EXERCISE
Each entry is to be output as written, so that none is missing.

········
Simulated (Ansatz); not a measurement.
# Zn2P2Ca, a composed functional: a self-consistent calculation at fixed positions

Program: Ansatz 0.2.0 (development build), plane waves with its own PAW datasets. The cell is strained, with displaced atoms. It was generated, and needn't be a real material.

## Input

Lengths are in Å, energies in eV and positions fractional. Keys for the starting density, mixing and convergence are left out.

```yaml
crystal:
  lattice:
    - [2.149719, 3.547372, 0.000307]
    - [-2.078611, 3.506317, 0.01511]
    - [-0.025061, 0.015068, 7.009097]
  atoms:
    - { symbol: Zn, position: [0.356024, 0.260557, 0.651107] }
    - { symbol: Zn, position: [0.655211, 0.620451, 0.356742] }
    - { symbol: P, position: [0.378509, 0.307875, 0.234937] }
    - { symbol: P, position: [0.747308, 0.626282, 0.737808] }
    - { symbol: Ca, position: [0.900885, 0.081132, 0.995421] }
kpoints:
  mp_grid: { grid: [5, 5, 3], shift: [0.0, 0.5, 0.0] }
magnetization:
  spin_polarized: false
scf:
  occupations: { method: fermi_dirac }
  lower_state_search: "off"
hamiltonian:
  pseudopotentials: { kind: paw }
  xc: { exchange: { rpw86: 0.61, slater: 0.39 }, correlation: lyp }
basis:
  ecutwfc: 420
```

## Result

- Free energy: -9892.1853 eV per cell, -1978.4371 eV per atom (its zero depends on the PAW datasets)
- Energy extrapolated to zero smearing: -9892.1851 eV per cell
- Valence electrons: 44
········

ANSWER SECTION
Simulated (Ansatz); not a measurement.
# Zn2P2Ca, a composed functional: a self-consistent calculation at fixed positions

Program: Ansatz 0.2.0 (development build), plane waves with its own PAW datasets. The cell is strained, with displaced atoms. It was generated, and needn't be a real material.

## Input

Lengths are in Å, energies in eV and positions fractional. Keys for the starting density, mixing and convergence are left out.

```yaml
crystal:
  lattice:
    - [2.149719, 3.547372, 0.000307]
    - [-2.078611, 3.506317, 0.01511]
    - [-0.025061, 0.015068, 7.009097]
  atoms:
    - { symbol: Zn, position: [0.356024, 0.260557, 0.651107] }
    - { symbol: Zn, position: [0.655211, 0.620451, 0.356742] }
    - { symbol: P, position: [0.378509, 0.307875, 0.234937] }
    - { symbol: P, position: [0.747308, 0.626282, 0.737808] }
    - { symbol: Ca, position: [0.900885, 0.081132, 0.995421] }
kpoints:
  mp_grid: { grid: [5, 5, 3], shift: [0.0, 0.5, 0.0] }
magnetization:
  spin_polarized: false
scf:
  occupations: { method: fermi_dirac }
  lower_state_search: "off"
hamiltonian:
  pseudopotentials: { kind: paw }
  xc: { exchange: { rpw86: 0.61, slater: 0.39 }, correlation: lyp }
basis:
  ecutwfc: 420
```

## Result

- Free energy: -9892.1853 eV per cell, -1978.4371 eV per atom (its zero depends on the PAW datasets)
- Energy extrapolated to zero smearing: -9892.1851 eV per cell
- Valence electrons: 44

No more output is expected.